Data extracts:
= Beginning of Section =

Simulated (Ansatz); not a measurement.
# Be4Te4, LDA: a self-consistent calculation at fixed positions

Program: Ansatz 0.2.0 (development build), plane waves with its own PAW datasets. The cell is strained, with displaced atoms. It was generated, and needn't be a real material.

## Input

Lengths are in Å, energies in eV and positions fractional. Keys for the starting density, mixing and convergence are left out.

= End of Section =

Task item:
Reproduce all entries exactly, leaving each one whole.

Task response:
Simulated (Ansatz); not a measurement.
# Be4Te4, LDA: a self-consistent calculation at fixed positions

Program: Ansatz 0.2.0 (development build), plane waves with its own PAW datasets. The cell is strained, with displaced atoms. It was generated, and needn't be a real material.

## Input

Lengths are in Å, energies in eV and positions fractional. Keys for the starting density, mixing and convergence are left out.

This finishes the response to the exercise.